PROVIDED MATERIAL:
┌──
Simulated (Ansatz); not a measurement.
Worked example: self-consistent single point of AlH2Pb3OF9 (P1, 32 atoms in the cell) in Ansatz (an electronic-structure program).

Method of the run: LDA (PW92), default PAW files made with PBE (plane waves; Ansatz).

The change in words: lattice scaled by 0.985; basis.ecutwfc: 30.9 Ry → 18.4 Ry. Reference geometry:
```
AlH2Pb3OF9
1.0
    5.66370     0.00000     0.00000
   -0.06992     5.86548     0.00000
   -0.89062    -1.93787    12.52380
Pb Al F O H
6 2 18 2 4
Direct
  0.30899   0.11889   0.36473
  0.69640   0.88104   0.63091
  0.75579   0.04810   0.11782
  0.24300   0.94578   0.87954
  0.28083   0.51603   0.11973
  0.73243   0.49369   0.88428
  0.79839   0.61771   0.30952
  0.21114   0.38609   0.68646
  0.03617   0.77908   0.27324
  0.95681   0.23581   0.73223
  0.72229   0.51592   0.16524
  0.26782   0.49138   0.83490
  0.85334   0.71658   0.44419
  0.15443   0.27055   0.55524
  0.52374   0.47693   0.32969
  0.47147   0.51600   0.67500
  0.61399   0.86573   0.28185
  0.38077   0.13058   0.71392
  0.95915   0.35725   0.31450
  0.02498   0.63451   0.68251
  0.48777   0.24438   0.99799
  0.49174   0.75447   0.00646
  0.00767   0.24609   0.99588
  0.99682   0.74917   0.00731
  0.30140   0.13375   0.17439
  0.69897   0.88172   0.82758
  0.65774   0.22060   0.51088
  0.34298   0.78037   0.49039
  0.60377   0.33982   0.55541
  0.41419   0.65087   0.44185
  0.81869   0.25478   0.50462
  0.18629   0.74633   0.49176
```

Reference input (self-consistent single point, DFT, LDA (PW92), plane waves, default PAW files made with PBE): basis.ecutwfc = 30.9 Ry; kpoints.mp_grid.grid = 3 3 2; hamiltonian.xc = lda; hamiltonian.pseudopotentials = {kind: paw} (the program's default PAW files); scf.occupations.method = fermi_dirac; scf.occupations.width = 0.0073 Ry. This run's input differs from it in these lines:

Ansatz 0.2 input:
└──

WORK REQUEST:
Output the listing above word for word, from the opening line through the line that contains "Method of the", and leave out everything after it.

RESULT:
Simulated (Ansatz); not a measurement.
Worked example: self-consistent single point of AlH2Pb3OF9 (P1, 32 atoms in the cell) in Ansatz (an electronic-structure program).

Method of the run: LDA (PW92), default PAW files made with PBE (plane waves; Ansatz).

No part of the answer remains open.